- Listed entries -
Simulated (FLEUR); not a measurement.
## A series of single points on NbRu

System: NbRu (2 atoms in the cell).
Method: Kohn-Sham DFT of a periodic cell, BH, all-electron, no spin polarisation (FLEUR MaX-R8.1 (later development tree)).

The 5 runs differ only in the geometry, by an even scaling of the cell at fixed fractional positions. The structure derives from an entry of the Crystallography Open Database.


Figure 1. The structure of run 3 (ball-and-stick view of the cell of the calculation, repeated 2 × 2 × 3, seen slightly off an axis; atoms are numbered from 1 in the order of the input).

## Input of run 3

- Activity -
An exact copy of the lines above, from the one containing "System: NbRu (2 atoms in the cell)." down to the one containing "Figure 1. The" and including both, is the whole answer; retype it and nothing else.

- Your response -
System: NbRu (2 atoms in the cell).
Method: Kohn-Sham DFT of a periodic cell, BH, all-electron, no spin polarisation (FLEUR MaX-R8.1 (later development tree)).

The 5 runs differ only in the geometry, by an even scaling of the cell at fixed fractional positions. The structure derives from an entry of the Crystallography Open Database.


Figure 1. The structure of run 3 (ball-and-stick view of the cell of the calculation, repeated 2 × 2 × 3, seen slightly off an axis; atoms are numbered from 1 in the order of the input).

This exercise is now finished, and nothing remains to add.